DATA RECORDS ::
************
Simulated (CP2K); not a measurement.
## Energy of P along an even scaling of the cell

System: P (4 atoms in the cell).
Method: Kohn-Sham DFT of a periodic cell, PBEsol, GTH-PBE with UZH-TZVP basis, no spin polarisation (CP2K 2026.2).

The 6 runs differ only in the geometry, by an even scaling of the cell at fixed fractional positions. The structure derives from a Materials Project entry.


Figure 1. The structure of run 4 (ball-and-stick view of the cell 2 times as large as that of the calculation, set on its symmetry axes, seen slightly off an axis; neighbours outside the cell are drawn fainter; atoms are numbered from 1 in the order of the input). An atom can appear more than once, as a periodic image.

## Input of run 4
************

ACTION ITEM ::
All lines from the opening of the material through the line that contains "Figure 1. The" are to be printed exactly, with no others.

TASK RESPONSE ::
Simulated (CP2K); not a measurement.
## Energy of P along an even scaling of the cell

System: P (4 atoms in the cell).
Method: Kohn-Sham DFT of a periodic cell, PBEsol, GTH-PBE with UZH-TZVP basis, no spin polarisation (CP2K 2026.2).

The 6 runs differ only in the geometry, by an even scaling of the cell at fixed fractional positions. The structure derives from a Materials Project entry.


Figure 1. The structure of run 4 (ball-and-stick view of the cell 2 times as large as that of the calculation, set on its symmetry axes, seen slightly off an axis; neighbours outside the cell are drawn fainter; atoms are numbered from 1 in the order of the input). An atom can appear more than once, as a periodic image.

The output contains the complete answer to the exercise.